>>
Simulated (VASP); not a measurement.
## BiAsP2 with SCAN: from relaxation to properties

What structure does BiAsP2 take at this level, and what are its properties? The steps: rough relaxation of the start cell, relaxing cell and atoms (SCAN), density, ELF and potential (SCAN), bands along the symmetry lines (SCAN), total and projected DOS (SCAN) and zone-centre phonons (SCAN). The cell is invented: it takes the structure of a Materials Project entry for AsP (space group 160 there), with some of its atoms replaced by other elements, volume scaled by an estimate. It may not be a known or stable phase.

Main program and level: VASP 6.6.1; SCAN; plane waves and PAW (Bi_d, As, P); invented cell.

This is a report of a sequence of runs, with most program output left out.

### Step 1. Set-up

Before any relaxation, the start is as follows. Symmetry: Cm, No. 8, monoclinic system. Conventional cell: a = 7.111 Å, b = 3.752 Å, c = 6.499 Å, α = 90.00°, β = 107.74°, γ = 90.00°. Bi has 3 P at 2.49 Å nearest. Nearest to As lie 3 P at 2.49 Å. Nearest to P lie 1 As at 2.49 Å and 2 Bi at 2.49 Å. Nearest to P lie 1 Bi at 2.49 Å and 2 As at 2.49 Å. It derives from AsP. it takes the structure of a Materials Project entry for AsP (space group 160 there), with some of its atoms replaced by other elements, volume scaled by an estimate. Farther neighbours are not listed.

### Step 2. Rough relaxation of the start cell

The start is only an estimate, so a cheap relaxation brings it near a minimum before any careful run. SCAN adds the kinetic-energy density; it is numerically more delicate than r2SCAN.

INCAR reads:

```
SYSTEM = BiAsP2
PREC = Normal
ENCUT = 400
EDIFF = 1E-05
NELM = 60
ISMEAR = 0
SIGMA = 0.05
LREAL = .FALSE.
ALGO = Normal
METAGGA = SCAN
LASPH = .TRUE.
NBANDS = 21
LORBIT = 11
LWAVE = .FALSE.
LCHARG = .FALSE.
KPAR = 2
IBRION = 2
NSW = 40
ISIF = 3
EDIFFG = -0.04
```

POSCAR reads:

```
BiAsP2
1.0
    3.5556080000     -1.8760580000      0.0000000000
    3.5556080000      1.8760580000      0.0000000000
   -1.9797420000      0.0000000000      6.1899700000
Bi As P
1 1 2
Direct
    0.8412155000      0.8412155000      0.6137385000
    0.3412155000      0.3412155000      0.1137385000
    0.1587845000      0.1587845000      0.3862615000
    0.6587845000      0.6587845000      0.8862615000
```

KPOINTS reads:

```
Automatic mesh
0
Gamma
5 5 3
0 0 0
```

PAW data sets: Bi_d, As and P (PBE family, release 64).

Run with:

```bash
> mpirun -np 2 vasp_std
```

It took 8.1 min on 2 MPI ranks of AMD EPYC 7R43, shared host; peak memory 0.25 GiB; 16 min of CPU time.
<<

WORK ORDER – Above are the records; copy exactly the lines from the line with "What structure does" through the line with "### Step 1. Set-up", both included.

REPLY –
What structure does BiAsP2 take at this level, and what are its properties? The steps: rough relaxation of the start cell, relaxing cell and atoms (SCAN), density, ELF and potential (SCAN), bands along the symmetry lines (SCAN), total and projected DOS (SCAN) and zone-centre phonons (SCAN). The cell is invented: it takes the structure of a Materials Project entry for AsP (space group 160 there), with some of its atoms replaced by other elements, volume scaled by an estimate. It may not be a known or stable phase.

Main program and level: VASP 6.6.1; SCAN; plane waves and PAW (Bi_d, As, P); invented cell.

This is a report of a sequence of runs, with most program output left out.

### Step 1. Set-up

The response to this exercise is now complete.